INFORMATION SUPPLIED.
:::::

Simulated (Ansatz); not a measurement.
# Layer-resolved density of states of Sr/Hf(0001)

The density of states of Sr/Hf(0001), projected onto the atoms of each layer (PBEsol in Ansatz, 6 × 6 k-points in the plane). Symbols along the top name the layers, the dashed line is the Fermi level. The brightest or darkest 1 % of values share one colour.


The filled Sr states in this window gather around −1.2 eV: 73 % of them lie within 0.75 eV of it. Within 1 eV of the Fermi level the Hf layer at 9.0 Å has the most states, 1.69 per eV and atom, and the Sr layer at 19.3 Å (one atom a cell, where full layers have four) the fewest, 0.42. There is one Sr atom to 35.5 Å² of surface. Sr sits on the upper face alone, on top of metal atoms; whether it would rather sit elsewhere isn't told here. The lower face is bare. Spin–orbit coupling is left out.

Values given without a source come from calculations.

:::::

Here the job is to transcribe the lines from the first line of the data through the line containing "The filled Sr", inclusive, exactly and with nothing else.

TASK RESPONSE.
Simulated (Ansatz); not a measurement.
# Layer-resolved density of states of Sr/Hf(0001)

The density of states of Sr/Hf(0001), projected onto the atoms of each layer (PBEsol in Ansatz, 6 × 6 k-points in the plane). Symbols along the top name the layers, the dashed line is the Fermi level. The brightest or darkest 1 % of values share one colour.


The filled Sr states in this window gather around −1.2 eV: 73 % of them lie within 0.75 eV of it. Within 1 eV of the Fermi level the Hf layer at 9.0 Å has the most states, 1.69 per eV and atom, and the Sr layer at 19.3 Å (one atom a cell, where full layers have four) the fewest, 0.42. There is one Sr atom to 35.5 Å² of surface. Sr sits on the upper face alone, on top of metal atoms; whether it would rather sit elsewhere isn't told here. The lower face is bare. Spin–orbit coupling is left out.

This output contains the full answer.